• Requirement
What is needed is an exact copy of all the records below.

════════════════

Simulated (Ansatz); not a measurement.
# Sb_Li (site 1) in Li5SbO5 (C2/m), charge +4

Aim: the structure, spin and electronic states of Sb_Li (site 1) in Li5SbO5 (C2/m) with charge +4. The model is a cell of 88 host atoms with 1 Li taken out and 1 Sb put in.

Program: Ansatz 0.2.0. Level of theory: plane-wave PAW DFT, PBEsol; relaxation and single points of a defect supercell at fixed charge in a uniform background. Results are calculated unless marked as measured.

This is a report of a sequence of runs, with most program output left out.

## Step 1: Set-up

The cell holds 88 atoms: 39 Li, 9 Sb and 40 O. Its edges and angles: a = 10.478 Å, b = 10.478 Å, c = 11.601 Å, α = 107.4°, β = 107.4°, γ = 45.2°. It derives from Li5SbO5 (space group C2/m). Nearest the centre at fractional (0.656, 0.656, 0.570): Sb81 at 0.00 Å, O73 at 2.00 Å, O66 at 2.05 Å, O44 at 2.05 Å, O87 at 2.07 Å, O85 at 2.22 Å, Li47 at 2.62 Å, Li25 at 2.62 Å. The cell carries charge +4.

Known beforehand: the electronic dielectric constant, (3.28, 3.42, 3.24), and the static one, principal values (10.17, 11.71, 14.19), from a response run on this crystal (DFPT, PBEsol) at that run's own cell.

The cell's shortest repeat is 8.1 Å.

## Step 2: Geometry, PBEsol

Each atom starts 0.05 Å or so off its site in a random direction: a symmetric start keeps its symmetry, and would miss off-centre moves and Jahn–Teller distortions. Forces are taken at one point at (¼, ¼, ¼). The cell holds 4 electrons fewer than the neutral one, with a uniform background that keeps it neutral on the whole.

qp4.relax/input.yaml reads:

════════════════

• Exercise result
Simulated (Ansatz); not a measurement.
# Sb_Li (site 1) in Li5SbO5 (C2/m), charge +4

Aim: the structure, spin and electronic states of Sb_Li (site 1) in Li5SbO5 (C2/m) with charge +4. The model is a cell of 88 host atoms with 1 Li taken out and 1 Sb put in.

Program: Ansatz 0.2.0. Level of theory: plane-wave PAW DFT, PBEsol; relaxation and single points of a defect supercell at fixed charge in a uniform background. Results are calculated unless marked as measured.

This is a report of a sequence of runs, with most program output left out.

## Step 1: Set-up

The cell holds 88 atoms: 39 Li, 9 Sb and 40 O. Its edges and angles: a = 10.478 Å, b = 10.478 Å, c = 11.601 Å, α = 107.4°, β = 107.4°, γ = 45.2°. It derives from Li5SbO5 (space group C2/m). Nearest the centre at fractional (0.656, 0.656, 0.570): Sb81 at 0.00 Å, O73 at 2.00 Å, O66 at 2.05 Å, O44 at 2.05 Å, O87 at 2.07 Å, O85 at 2.22 Å, Li47 at 2.62 Å, Li25 at 2.62 Å. The cell carries charge +4.

Known beforehand: the electronic dielectric constant, (3.28, 3.42, 3.24), and the static one, principal values (10.17, 11.71, 14.19), from a response run on this crystal (DFPT, PBEsol) at that run's own cell.

The cell's shortest repeat is 8.1 Å.

## Step 2: Geometry, PBEsol

Each atom starts 0.05 Å or so off its site in a random direction: a symmetric start keeps its symmetry, and would miss off-centre moves and Jahn–Teller distortions. Forces are taken at one point at (¼, ¼, ¼). The cell holds 4 electrons fewer than the neutral one, with a uniform background that keeps it neutral on the whole.

qp4.relax/input.yaml reads:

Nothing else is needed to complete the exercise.